**EXERCISE DATA:**
_ _ _
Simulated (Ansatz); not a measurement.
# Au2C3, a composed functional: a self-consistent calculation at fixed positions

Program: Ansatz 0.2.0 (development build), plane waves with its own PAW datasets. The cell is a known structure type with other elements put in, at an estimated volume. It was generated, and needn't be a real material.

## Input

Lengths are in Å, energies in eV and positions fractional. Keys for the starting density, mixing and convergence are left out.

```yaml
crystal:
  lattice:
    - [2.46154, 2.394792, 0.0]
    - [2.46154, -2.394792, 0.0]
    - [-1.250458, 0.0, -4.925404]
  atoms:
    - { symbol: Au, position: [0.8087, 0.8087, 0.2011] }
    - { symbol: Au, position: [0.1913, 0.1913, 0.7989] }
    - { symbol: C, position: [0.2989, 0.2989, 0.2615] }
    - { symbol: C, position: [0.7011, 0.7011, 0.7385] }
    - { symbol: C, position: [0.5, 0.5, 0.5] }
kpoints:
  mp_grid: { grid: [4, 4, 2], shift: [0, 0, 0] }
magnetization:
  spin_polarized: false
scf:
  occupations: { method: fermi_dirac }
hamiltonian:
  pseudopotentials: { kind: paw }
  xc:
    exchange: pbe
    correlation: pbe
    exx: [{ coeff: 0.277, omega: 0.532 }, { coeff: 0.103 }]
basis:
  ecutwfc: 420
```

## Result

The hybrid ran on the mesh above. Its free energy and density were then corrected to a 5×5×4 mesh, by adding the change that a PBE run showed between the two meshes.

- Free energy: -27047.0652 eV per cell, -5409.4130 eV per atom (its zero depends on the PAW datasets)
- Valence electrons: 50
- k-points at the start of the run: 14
_ _ _

**WORK ORDER:**
The full set of records above is to be printed again verbatim.

**EXERCISE SOLUTION:**
Simulated (Ansatz); not a measurement.
# Au2C3, a composed functional: a self-consistent calculation at fixed positions

Program: Ansatz 0.2.0 (development build), plane waves with its own PAW datasets. The cell is a known structure type with other elements put in, at an estimated volume. It was generated, and needn't be a real material.

## Input

Lengths are in Å, energies in eV and positions fractional. Keys for the starting density, mixing and convergence are left out.

```yaml
crystal:
  lattice:
    - [2.46154, 2.394792, 0.0]
    - [2.46154, -2.394792, 0.0]
    - [-1.250458, 0.0, -4.925404]
  atoms:
    - { symbol: Au, position: [0.8087, 0.8087, 0.2011] }
    - { symbol: Au, position: [0.1913, 0.1913, 0.7989] }
    - { symbol: C, position: [0.2989, 0.2989, 0.2615] }
    - { symbol: C, position: [0.7011, 0.7011, 0.7385] }
    - { symbol: C, position: [0.5, 0.5, 0.5] }
kpoints:
  mp_grid: { grid: [4, 4, 2], shift: [0, 0, 0] }
magnetization:
  spin_polarized: false
scf:
  occupations: { method: fermi_dirac }
hamiltonian:
  pseudopotentials: { kind: paw }
  xc:
    exchange: pbe
    correlation: pbe
    exx: [{ coeff: 0.277, omega: 0.532 }, { coeff: 0.103 }]
basis:
  ecutwfc: 420
```

## Result

The hybrid ran on the mesh above. Its free energy and density were then corrected to a 5×5×4 mesh, by adding the change that a PBE run showed between the two meshes.

- Free energy: -27047.0652 eV per cell, -5409.4130 eV per atom (its zero depends on the PAW datasets)
- Valence electrons: 50
- k-points at the start of the run: 14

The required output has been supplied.